**WORK REQUEST:** All entries that follow are to be printed exactly as written.

**RECORD EXCERPTS:**
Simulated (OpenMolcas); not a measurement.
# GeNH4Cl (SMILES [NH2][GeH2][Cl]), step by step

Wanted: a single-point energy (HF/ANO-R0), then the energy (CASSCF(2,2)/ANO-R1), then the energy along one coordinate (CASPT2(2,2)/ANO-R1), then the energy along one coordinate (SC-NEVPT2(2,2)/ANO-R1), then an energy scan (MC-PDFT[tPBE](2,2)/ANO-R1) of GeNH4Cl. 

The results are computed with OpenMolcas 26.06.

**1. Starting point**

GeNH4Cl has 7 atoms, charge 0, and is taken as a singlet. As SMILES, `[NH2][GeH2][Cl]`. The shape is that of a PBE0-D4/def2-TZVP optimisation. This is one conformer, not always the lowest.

**TASK RESPONSE:**
Simulated (OpenMolcas); not a measurement.
# GeNH4Cl (SMILES [NH2][GeH2][Cl]), step by step

Wanted: a single-point energy (HF/ANO-R0), then the energy (CASSCF(2,2)/ANO-R1), then the energy along one coordinate (CASPT2(2,2)/ANO-R1), then the energy along one coordinate (SC-NEVPT2(2,2)/ANO-R1), then an energy scan (MC-PDFT[tPBE](2,2)/ANO-R1) of GeNH4Cl. 

The results are computed with OpenMolcas 26.06.

**1. Starting point**

GeNH4Cl has 7 atoms, charge 0, and is taken as a singlet. As SMILES, `[NH2][GeH2][Cl]`. The shape is that of a PBE0-D4/def2-TZVP optimisation. This is one conformer, not always the lowest.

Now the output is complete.